= Data for analysis =
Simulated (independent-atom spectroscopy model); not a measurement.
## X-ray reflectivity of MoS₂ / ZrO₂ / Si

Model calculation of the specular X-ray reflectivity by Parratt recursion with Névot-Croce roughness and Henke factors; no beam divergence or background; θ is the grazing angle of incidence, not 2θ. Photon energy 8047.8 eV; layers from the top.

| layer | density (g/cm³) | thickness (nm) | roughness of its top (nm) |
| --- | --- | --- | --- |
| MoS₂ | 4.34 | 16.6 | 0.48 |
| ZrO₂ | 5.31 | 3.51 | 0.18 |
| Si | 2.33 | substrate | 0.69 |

= Action item =
Extract, please, the lines from the start of the entries above through the one with "3.51 | 0.18 |", both included, reproducing each exactly and adding nothing.

= Task answer =
Simulated (independent-atom spectroscopy model); not a measurement.
## X-ray reflectivity of MoS₂ / ZrO₂ / Si

Model calculation of the specular X-ray reflectivity by Parratt recursion with Névot-Croce roughness and Henke factors; no beam divergence or background; θ is the grazing angle of incidence, not 2θ. Photon energy 8047.8 eV; layers from the top.

| layer | density (g/cm³) | thickness (nm) | roughness of its top (nm) |
| --- | --- | --- | --- |
| MoS₂ | 4.34 | 16.6 | 0.48 |
| ZrO₂ | 5.31 | 3.51 | 0.18 |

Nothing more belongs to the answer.